* _ACTIVITY_
Repeat precisely the span of lines below that opens with the line containing "For GaN (zinc" and closes with the line containing "adiabatic bulk modulus.", both included.

* _DATA FOR ANALYSIS_
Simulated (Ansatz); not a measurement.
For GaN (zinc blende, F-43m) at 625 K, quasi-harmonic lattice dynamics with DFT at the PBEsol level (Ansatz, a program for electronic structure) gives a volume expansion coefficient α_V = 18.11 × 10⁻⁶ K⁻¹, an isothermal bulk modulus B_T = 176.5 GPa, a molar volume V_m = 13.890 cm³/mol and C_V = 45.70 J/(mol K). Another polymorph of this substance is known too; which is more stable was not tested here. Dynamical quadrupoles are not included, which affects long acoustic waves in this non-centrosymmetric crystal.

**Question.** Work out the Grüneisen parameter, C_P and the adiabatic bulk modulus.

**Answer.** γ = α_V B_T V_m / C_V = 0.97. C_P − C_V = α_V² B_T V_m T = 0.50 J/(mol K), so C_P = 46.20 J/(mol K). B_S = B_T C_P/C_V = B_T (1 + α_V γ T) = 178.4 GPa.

* _TASK ANSWER_
For GaN (zinc blende, F-43m) at 625 K, quasi-harmonic lattice dynamics with DFT at the PBEsol level (Ansatz, a program for electronic structure) gives a volume expansion coefficient α_V = 18.11 × 10⁻⁶ K⁻¹, an isothermal bulk modulus B_T = 176.5 GPa, a molar volume V_m = 13.890 cm³/mol and C_V = 45.70 J/(mol K). Another polymorph of this substance is known too; which is more stable was not tested here. Dynamical quadrupoles are not included, which affects long acoustic waves in this non-centrosymmetric crystal.

**Question.** Work out the Grüneisen parameter, C_P and the adiabatic bulk modulus.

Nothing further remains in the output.